> _Work order_
Word for word, repeat all of the entries.

___ Source material ___

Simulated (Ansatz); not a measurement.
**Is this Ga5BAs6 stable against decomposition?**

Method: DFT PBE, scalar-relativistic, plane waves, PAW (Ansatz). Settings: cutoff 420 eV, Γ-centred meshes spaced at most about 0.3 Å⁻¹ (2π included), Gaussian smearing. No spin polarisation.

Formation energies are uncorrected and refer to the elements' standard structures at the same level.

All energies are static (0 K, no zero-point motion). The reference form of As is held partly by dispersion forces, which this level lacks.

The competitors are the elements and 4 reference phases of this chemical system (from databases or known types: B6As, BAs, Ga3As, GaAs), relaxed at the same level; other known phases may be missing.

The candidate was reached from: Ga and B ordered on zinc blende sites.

___

> _Response area_
Simulated (Ansatz); not a measurement.
**Is this Ga5BAs6 stable against decomposition?**

Method: DFT PBE, scalar-relativistic, plane waves, PAW (Ansatz). Settings: cutoff 420 eV, Γ-centred meshes spaced at most about 0.3 Å⁻¹ (2π included), Gaussian smearing. No spin polarisation.

Formation energies are uncorrected and refer to the elements' standard structures at the same level.

All energies are static (0 K, no zero-point motion). The reference form of As is held partly by dispersion forces, which this level lacks.

The competitors are the elements and 4 reference phases of this chemical system (from databases or known types: B6As, BAs, Ga3As, GaAs), relaxed at the same level; other known phases may be missing.

The candidate was reached from: Ga and B ordered on zinc blende sites.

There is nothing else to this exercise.